**DATA UNDER STUDY:**
-- Opening Marker --

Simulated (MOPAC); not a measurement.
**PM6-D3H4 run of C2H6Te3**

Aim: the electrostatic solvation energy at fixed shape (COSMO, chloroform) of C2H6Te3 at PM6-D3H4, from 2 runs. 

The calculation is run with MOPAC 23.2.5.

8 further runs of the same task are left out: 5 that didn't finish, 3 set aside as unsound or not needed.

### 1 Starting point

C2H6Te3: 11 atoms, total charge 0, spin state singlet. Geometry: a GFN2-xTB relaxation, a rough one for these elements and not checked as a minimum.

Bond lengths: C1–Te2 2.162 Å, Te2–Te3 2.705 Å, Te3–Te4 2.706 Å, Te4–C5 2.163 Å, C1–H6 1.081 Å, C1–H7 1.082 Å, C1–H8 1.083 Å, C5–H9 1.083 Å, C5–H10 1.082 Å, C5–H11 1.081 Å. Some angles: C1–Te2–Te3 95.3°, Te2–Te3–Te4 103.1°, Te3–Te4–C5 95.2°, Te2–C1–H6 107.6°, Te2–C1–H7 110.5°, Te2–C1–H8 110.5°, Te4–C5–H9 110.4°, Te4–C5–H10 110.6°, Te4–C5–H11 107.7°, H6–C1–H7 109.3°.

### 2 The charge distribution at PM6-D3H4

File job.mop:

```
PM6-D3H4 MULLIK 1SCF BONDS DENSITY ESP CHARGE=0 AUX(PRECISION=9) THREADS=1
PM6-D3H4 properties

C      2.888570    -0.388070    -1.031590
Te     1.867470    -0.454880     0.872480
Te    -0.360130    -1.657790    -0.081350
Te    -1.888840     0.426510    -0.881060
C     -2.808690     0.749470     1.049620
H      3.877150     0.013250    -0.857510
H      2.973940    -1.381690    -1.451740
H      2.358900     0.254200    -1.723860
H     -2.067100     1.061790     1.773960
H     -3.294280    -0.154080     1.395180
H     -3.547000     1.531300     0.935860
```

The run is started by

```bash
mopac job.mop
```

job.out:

-- Closing Marker --

**WORK ITEM:**
Where the line holding "### 1 Starting point" appears in the listing above, start reproducing exactly, and end with the line holding "C2H6Te3: 11 atoms, total".

**PROBLEM SOLUTION:**
### 1 Starting point

C2H6Te3: 11 atoms, total charge 0, spin state singlet. Geometry: a GFN2-xTB relaxation, a rough one for these elements and not checked as a minimum.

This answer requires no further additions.